> Work task
Output only the lines from the start of the entries through the line holding "Figure 1. (a)". Each line must match the original exactly.

Start of Block

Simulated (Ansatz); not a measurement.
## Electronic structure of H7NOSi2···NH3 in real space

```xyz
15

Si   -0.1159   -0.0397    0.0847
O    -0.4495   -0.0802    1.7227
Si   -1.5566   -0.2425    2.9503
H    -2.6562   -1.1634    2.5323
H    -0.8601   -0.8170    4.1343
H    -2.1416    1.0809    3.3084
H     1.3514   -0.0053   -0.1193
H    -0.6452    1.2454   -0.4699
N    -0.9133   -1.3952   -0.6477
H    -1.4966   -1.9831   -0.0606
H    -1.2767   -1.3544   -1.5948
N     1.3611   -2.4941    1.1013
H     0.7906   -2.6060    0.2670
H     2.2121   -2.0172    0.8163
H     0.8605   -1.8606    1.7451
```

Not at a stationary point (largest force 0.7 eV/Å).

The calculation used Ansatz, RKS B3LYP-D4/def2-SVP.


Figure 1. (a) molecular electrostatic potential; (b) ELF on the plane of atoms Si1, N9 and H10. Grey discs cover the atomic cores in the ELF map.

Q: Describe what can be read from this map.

End of Block

> Exercise result
Simulated (Ansatz); not a measurement.
## Electronic structure of H7NOSi2···NH3 in real space

```xyz
15

Si   -0.1159   -0.0397    0.0847
O    -0.4495   -0.0802    1.7227
Si   -1.5566   -0.2425    2.9503
H    -2.6562   -1.1634    2.5323
H    -0.8601   -0.8170    4.1343
H    -2.1416    1.0809    3.3084
H     1.3514   -0.0053   -0.1193
H    -0.6452    1.2454   -0.4699
N    -0.9133   -1.3952   -0.6477
H    -1.4966   -1.9831   -0.0606
H    -1.2767   -1.3544   -1.5948
N     1.3611   -2.4941    1.1013
H     0.7906   -2.6060    0.2670
H     2.2121   -2.0172    0.8163
H     0.8605   -1.8606    1.7451
```

Not at a stationary point (largest force 0.7 eV/Å).

The calculation used Ansatz, RKS B3LYP-D4/def2-SVP.


Figure 1. (a) molecular electrostatic potential; (b) ELF on the plane of atoms Si1, N9 and H10. Grey discs cover the atomic cores in the ELF map.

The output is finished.